-- DATA --
·····
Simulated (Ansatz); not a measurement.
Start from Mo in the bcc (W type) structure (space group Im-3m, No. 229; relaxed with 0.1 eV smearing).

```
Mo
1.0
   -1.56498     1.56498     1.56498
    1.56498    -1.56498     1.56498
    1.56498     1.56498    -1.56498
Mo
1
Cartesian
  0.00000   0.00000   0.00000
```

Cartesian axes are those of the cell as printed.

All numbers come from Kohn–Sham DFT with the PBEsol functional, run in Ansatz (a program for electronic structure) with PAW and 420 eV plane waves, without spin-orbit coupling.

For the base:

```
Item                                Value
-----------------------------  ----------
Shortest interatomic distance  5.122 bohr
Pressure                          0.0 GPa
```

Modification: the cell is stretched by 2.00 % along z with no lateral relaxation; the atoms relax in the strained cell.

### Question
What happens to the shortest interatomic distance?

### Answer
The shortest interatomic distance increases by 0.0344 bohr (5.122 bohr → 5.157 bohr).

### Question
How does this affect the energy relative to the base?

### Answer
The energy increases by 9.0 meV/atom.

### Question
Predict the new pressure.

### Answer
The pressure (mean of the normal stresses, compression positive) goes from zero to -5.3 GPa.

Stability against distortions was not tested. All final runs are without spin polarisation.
·····

-- WORK INSTRUCTION --
Copy out only the lines running from the beginning of the data to the line with "The shortest interatomic distance increases", both ends included.

-- RESPONSE --
Simulated (Ansatz); not a measurement.
Start from Mo in the bcc (W type) structure (space group Im-3m, No. 229; relaxed with 0.1 eV smearing).

```
Mo
1.0
   -1.56498     1.56498     1.56498
    1.56498    -1.56498     1.56498
    1.56498     1.56498    -1.56498
Mo
1
Cartesian
  0.00000   0.00000   0.00000
```

Cartesian axes are those of the cell as printed.

All numbers come from Kohn–Sham DFT with the PBEsol functional, run in Ansatz (a program for electronic structure) with PAW and 420 eV plane waves, without spin-orbit coupling.

For the base:

```
Item                                Value
-----------------------------  ----------
Shortest interatomic distance  5.122 bohr
Pressure                          0.0 GPa
```

Modification: the cell is stretched by 2.00 % along z with no lateral relaxation; the atoms relax in the strained cell.

### Question
What happens to the shortest interatomic distance?

### Answer
The shortest interatomic distance increases by 0.0344 bohr (5.122 bohr → 5.157 bohr).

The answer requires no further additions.